• _Requirement_: Please retype the listing below without a single change.

• _Extracted entries_:
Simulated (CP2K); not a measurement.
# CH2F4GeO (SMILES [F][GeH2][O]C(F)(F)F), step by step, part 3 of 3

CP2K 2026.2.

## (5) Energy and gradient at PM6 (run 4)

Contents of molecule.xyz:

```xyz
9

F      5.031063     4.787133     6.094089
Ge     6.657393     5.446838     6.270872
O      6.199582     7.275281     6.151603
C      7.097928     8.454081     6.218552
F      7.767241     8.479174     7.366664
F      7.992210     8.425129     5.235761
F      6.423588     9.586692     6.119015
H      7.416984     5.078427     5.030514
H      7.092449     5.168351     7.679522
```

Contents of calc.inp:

• _Response area_:
Simulated (CP2K); not a measurement.
# CH2F4GeO (SMILES [F][GeH2][O]C(F)(F)F), step by step, part 3 of 3

CP2K 2026.2.

## (5) Energy and gradient at PM6 (run 4)

Contents of molecule.xyz:

```xyz
9

F      5.031063     4.787133     6.094089
Ge     6.657393     5.446838     6.270872
O      6.199582     7.275281     6.151603
C      7.097928     8.454081     6.218552
F      7.767241     8.479174     7.366664
F      7.992210     8.425129     5.235761
F      6.423588     9.586692     6.119015
H      7.416984     5.078427     5.030514
H      7.092449     5.168351     7.679522
```

Contents of calc.inp:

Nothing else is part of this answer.